Action item>
Look through the entries below and extract exactly the lines from the one containing "Ansatz 0.2.0; DFT" through the one containing "## (6) Slab as cut, LAPW", ends included.

(Records shown)

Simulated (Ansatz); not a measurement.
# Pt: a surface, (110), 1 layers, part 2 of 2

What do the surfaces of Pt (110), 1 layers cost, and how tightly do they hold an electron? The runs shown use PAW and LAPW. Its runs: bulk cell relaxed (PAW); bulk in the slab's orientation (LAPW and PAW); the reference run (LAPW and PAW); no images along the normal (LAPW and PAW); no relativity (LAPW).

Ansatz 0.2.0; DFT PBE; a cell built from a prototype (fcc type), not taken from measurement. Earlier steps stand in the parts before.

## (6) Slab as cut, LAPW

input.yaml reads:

(End Records shown)

Task solution>
Ansatz 0.2.0; DFT PBE; a cell built from a prototype (fcc type), not taken from measurement. Earlier steps stand in the parts before.

## (6) Slab as cut, LAPW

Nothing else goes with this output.